(Data supplied Opens)

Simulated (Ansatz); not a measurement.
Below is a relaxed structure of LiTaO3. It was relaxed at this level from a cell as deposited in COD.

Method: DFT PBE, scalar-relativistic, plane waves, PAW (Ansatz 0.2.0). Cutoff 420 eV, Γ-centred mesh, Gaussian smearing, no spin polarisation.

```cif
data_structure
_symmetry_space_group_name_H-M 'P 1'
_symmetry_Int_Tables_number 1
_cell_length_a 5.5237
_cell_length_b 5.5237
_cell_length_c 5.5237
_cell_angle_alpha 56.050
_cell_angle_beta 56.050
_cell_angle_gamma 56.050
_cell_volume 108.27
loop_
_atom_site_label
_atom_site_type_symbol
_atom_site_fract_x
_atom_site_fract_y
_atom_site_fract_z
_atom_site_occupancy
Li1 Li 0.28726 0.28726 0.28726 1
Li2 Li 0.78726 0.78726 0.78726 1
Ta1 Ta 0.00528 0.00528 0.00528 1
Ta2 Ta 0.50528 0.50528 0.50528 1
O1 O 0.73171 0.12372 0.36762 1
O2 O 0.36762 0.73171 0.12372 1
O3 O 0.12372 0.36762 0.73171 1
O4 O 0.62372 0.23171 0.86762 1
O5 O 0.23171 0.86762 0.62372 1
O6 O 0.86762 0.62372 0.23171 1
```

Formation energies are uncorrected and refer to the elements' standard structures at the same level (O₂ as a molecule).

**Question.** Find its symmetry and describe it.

(Data supplied Closes)

[Work task]
The entries above are to be retyped exactly, with nothing left out.

[Written solution]
Simulated (Ansatz); not a measurement.
Below is a relaxed structure of LiTaO3. It was relaxed at this level from a cell as deposited in COD.

Method: DFT PBE, scalar-relativistic, plane waves, PAW (Ansatz 0.2.0). Cutoff 420 eV, Γ-centred mesh, Gaussian smearing, no spin polarisation.

```cif
data_structure
_symmetry_space_group_name_H-M 'P 1'
_symmetry_Int_Tables_number 1
_cell_length_a 5.5237
_cell_length_b 5.5237
_cell_length_c 5.5237
_cell_angle_alpha 56.050
_cell_angle_beta 56.050
_cell_angle_gamma 56.050
_cell_volume 108.27
loop_
_atom_site_label
_atom_site_type_symbol
_atom_site_fract_x
_atom_site_fract_y
_atom_site_fract_z
_atom_site_occupancy
Li1 Li 0.28726 0.28726 0.28726 1
Li2 Li 0.78726 0.78726 0.78726 1
Ta1 Ta 0.00528 0.00528 0.00528 1
Ta2 Ta 0.50528 0.50528 0.50528 1
O1 O 0.73171 0.12372 0.36762 1
O2 O 0.36762 0.73171 0.12372 1
O3 O 0.12372 0.36762 0.73171 1
O4 O 0.62372 0.23171 0.86762 1
O5 O 0.23171 0.86762 0.62372 1
O6 O 0.86762 0.62372 0.23171 1
```

Formation energies are uncorrected and refer to the elements' standard structures at the same level (O₂ as a molecule).

**Question.** Find its symmetry and describe it.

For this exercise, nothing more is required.